> Activity: Beginning with the first line of the data below, reproduce every line unchanged, ending with the line that holds "Relaxed structures of".

> Source data:
☆ ☆ ☆ ☆ ☆
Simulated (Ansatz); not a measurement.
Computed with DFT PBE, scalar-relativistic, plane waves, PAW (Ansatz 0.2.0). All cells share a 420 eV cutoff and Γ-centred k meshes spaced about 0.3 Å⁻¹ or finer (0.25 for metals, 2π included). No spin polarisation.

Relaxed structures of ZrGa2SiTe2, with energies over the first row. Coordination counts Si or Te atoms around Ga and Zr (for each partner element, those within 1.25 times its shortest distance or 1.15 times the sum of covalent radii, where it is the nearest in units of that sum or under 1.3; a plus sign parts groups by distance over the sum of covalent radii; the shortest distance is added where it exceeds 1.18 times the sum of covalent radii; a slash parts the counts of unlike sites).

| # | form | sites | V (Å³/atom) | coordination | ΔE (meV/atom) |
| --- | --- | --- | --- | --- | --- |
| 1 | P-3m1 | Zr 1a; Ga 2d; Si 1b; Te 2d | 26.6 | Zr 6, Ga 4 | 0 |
☆ ☆ ☆ ☆ ☆

> Exercise output:
Simulated (Ansatz); not a measurement.
Computed with DFT PBE, scalar-relativistic, plane waves, PAW (Ansatz 0.2.0). All cells share a 420 eV cutoff and Γ-centred k meshes spaced about 0.3 Å⁻¹ or finer (0.25 for metals, 2π included). No spin polarisation.

Relaxed structures of ZrGa2SiTe2, with energies over the first row. Coordination counts Si or Te atoms around Ga and Zr (for each partner element, those within 1.25 times its shortest distance or 1.15 times the sum of covalent radii, where it is the nearest in units of that sum or under 1.3; a plus sign parts groups by distance over the sum of covalent radii; the shortest distance is added where it exceeds 1.18 times the sum of covalent radii; a slash parts the counts of unlike sites).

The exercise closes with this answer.